▶ Brief:
Could you restate word for word every line of the records below, from the first one to the one holding "These are results"?

BEGIN Recorded data

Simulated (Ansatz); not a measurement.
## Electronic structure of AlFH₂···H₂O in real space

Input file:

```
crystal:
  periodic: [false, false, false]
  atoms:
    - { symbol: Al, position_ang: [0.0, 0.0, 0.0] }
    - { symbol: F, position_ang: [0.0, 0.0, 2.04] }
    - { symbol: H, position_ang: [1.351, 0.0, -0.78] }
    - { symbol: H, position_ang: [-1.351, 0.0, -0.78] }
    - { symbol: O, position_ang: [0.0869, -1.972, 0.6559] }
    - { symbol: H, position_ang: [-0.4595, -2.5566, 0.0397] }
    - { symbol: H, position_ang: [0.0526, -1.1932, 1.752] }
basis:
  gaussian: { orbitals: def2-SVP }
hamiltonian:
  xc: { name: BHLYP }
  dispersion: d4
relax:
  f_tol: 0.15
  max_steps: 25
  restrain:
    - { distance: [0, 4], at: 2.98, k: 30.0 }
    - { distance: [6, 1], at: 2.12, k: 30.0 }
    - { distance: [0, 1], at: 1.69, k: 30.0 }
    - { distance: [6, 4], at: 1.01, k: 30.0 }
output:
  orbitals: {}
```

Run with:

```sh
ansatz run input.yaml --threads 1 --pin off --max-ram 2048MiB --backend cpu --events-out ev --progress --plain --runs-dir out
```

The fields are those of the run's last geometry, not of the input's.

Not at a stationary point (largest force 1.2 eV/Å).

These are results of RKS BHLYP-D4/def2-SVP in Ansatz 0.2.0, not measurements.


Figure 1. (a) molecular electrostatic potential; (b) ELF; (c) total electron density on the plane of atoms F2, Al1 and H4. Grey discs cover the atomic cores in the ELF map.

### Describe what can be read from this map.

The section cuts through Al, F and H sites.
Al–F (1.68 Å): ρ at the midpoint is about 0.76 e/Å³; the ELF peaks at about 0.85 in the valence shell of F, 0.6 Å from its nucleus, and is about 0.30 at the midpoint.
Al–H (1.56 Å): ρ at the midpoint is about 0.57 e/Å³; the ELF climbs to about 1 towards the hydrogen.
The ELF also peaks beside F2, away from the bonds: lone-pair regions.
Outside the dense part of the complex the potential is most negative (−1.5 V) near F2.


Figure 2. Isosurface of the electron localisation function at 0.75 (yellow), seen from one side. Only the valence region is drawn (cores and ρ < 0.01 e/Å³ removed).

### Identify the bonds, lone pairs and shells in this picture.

END Recorded data

▶ Task answer:
Simulated (Ansatz); not a measurement.
## Electronic structure of AlFH₂···H₂O in real space

Input file:

```
crystal:
  periodic: [false, false, false]
  atoms:
    - { symbol: Al, position_ang: [0.0, 0.0, 0.0] }
    - { symbol: F, position_ang: [0.0, 0.0, 2.04] }
    - { symbol: H, position_ang: [1.351, 0.0, -0.78] }
    - { symbol: H, position_ang: [-1.351, 0.0, -0.78] }
    - { symbol: O, position_ang: [0.0869, -1.972, 0.6559] }
    - { symbol: H, position_ang: [-0.4595, -2.5566, 0.0397] }
    - { symbol: H, position_ang: [0.0526, -1.1932, 1.752] }
basis:
  gaussian: { orbitals: def2-SVP }
hamiltonian:
  xc: { name: BHLYP }
  dispersion: d4
relax:
  f_tol: 0.15
  max_steps: 25
  restrain:
    - { distance: [0, 4], at: 2.98, k: 30.0 }
    - { distance: [6, 1], at: 2.12, k: 30.0 }
    - { distance: [0, 1], at: 1.69, k: 30.0 }
    - { distance: [6, 4], at: 1.01, k: 30.0 }
output:
  orbitals: {}
```

Run with:

```sh
ansatz run input.yaml --threads 1 --pin off --max-ram 2048MiB --backend cpu --events-out ev --progress --plain --runs-dir out
```

The fields are those of the run's last geometry, not of the input's.

Not at a stationary point (largest force 1.2 eV/Å).

These are results of RKS BHLYP-D4/def2-SVP in Ansatz 0.2.0, not measurements.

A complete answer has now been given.